Start of DATASET ENTRIES

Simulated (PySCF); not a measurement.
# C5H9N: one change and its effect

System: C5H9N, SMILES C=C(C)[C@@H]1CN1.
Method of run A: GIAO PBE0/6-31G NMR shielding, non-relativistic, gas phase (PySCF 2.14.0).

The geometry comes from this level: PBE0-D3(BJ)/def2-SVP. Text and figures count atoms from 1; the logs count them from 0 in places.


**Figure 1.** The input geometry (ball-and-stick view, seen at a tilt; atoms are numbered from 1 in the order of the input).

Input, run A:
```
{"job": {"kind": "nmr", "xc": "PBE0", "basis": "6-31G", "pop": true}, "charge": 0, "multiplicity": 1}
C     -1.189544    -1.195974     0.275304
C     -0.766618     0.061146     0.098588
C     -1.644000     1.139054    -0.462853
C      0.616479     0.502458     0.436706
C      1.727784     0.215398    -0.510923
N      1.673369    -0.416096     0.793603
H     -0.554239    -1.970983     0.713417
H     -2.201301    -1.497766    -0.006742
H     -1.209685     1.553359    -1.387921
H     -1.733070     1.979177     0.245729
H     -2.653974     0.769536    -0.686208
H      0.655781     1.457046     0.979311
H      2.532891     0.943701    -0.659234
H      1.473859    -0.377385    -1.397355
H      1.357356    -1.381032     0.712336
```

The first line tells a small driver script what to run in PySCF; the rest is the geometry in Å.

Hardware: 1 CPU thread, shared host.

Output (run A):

End of DATASET ENTRIES

Beginning with the first line of the records above, reproduce each line exactly, ending at the line that contains "Hardware: 1 CPU thread, shared host.", and leave out everything else.

■ **RESPONSE**
Simulated (PySCF); not a measurement.
# C5H9N: one change and its effect

System: C5H9N, SMILES C=C(C)[C@@H]1CN1.
Method of run A: GIAO PBE0/6-31G NMR shielding, non-relativistic, gas phase (PySCF 2.14.0).

The geometry comes from this level: PBE0-D3(BJ)/def2-SVP. Text and figures count atoms from 1; the logs count them from 0 in places.


**Figure 1.** The input geometry (ball-and-stick view, seen at a tilt; atoms are numbered from 1 in the order of the input).

Input, run A:
```
{"job": {"kind": "nmr", "xc": "PBE0", "basis": "6-31G", "pop": true}, "charge": 0, "multiplicity": 1}
C     -1.189544    -1.195974     0.275304
C     -0.766618     0.061146     0.098588
C     -1.644000     1.139054    -0.462853
C      0.616479     0.502458     0.436706
C      1.727784     0.215398    -0.510923
N      1.673369    -0.416096     0.793603
H     -0.554239    -1.970983     0.713417
H     -2.201301    -1.497766    -0.006742
H     -1.209685     1.553359    -1.387921
H     -1.733070     1.979177     0.245729
H     -2.653974     0.769536    -0.686208
H      0.655781     1.457046     0.979311
H      2.532891     0.943701    -0.659234
H      1.473859    -0.377385    -1.397355
H      1.357356    -1.381032     0.712336
```

The first line tells a small driver script what to run in PySCF; the rest is the geometry in Å.

Hardware: 1 CPU thread, shared host.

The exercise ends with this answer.